> Provided information:
--------------------------------------------------

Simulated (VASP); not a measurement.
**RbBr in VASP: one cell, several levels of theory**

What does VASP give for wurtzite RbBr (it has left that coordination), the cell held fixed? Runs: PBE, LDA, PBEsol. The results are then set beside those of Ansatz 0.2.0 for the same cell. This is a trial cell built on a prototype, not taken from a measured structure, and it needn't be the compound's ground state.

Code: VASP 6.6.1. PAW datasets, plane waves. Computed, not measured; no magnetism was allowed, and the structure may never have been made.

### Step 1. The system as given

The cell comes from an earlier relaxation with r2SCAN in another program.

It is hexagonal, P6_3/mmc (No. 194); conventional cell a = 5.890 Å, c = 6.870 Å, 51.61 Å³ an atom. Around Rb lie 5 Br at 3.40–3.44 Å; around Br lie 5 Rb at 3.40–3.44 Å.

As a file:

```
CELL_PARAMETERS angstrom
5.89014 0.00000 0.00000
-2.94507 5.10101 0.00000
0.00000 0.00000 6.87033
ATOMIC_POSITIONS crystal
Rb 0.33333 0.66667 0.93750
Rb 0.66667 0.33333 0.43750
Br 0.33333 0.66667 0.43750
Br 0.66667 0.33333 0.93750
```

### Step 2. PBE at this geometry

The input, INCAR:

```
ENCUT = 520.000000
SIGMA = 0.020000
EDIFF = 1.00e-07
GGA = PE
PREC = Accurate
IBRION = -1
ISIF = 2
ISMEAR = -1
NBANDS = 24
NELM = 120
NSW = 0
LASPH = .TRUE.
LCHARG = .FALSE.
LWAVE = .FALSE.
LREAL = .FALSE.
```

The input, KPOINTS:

--------------------------------------------------

> Activity: Each line in the material above must be retyped without alteration.

> Answer section:
Simulated (VASP); not a measurement.
**RbBr in VASP: one cell, several levels of theory**

What does VASP give for wurtzite RbBr (it has left that coordination), the cell held fixed? Runs: PBE, LDA, PBEsol. The results are then set beside those of Ansatz 0.2.0 for the same cell. This is a trial cell built on a prototype, not taken from a measured structure, and it needn't be the compound's ground state.

Code: VASP 6.6.1. PAW datasets, plane waves. Computed, not measured; no magnetism was allowed, and the structure may never have been made.

### Step 1. The system as given

The cell comes from an earlier relaxation with r2SCAN in another program.

It is hexagonal, P6_3/mmc (No. 194); conventional cell a = 5.890 Å, c = 6.870 Å, 51.61 Å³ an atom. Around Rb lie 5 Br at 3.40–3.44 Å; around Br lie 5 Rb at 3.40–3.44 Å.

As a file:

```
CELL_PARAMETERS angstrom
5.89014 0.00000 0.00000
-2.94507 5.10101 0.00000
0.00000 0.00000 6.87033
ATOMIC_POSITIONS crystal
Rb 0.33333 0.66667 0.93750
Rb 0.66667 0.33333 0.43750
Br 0.33333 0.66667 0.43750
Br 0.66667 0.33333 0.93750
```

### Step 2. PBE at this geometry

The input, INCAR:

```
ENCUT = 520.000000
SIGMA = 0.020000
EDIFF = 1.00e-07
GGA = PE
PREC = Accurate
IBRION = -1
ISIF = 2
ISMEAR = -1
NBANDS = 24
NELM = 120
NSW = 0
LASPH = .TRUE.
LCHARG = .FALSE.
LWAVE = .FALSE.
LREAL = .FALSE.
```

The input, KPOINTS:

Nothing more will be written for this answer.